▶ _Supplied records_:
★ ★ ★

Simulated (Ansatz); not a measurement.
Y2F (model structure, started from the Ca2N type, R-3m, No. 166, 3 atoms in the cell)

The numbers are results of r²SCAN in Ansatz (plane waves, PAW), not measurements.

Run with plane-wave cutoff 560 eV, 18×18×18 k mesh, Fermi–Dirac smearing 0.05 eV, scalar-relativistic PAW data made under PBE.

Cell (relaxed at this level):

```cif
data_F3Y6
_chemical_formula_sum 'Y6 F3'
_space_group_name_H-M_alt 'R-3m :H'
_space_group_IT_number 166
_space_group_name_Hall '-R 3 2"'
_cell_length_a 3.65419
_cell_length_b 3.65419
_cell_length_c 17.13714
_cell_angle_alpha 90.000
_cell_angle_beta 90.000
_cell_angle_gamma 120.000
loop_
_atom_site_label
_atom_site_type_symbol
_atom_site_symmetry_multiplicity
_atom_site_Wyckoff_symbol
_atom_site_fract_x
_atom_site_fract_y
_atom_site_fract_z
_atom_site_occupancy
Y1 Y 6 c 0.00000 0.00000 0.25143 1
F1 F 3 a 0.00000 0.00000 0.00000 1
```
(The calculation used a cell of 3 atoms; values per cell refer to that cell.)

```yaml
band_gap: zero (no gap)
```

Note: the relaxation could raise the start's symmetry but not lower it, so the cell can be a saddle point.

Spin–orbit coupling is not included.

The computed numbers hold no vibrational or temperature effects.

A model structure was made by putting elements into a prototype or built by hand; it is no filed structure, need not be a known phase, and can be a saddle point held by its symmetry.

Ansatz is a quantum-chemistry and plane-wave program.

★ ★ ★

▶ _Work instruction_:
From the first line of the records through the line with "Run with plane-wave", retype everything word for word, including both ends.

▶ _Exercise output_:
Simulated (Ansatz); not a measurement.
Y2F (model structure, started from the Ca2N type, R-3m, No. 166, 3 atoms in the cell)

The numbers are results of r²SCAN in Ansatz (plane waves, PAW), not measurements.

Run with plane-wave cutoff 560 eV, 18×18×18 k mesh, Fermi–Dirac smearing 0.05 eV, scalar-relativistic PAW data made under PBE.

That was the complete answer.